────────

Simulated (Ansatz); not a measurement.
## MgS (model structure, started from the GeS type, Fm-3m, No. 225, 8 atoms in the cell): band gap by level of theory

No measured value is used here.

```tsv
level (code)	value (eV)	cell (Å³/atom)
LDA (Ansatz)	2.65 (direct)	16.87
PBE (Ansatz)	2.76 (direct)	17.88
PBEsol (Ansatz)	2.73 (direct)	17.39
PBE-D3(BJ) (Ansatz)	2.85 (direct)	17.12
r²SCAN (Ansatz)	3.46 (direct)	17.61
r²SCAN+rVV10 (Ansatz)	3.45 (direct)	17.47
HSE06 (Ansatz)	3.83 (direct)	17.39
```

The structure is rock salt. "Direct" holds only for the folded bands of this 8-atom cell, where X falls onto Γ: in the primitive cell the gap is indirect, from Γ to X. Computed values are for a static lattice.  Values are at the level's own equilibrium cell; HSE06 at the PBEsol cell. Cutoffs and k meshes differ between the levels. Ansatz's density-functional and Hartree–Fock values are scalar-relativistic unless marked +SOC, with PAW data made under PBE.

────────

Restate the data word for word.

Simulated (Ansatz); not a measurement.
## MgS (model structure, started from the GeS type, Fm-3m, No. 225, 8 atoms in the cell): band gap by level of theory

No measured value is used here.

```tsv
level (code)	value (eV)	cell (Å³/atom)
LDA (Ansatz)	2.65 (direct)	16.87
PBE (Ansatz)	2.76 (direct)	17.88
PBEsol (Ansatz)	2.73 (direct)	17.39
PBE-D3(BJ) (Ansatz)	2.85 (direct)	17.12
r²SCAN (Ansatz)	3.46 (direct)	17.61
r²SCAN+rVV10 (Ansatz)	3.45 (direct)	17.47
HSE06 (Ansatz)	3.83 (direct)	17.39
```

The structure is rock salt. "Direct" holds only for the folded bands of this 8-atom cell, where X falls onto Γ: in the primitive cell the gap is indirect, from Γ to X. Computed values are for a static lattice.  Values are at the level's own equilibrium cell; HSE06 at the PBEsol cell. Cutoffs and k meshes differ between the levels. Ansatz's density-functional and Hartree–Fock values are scalar-relativistic unless marked +SOC, with PAW data made under PBE.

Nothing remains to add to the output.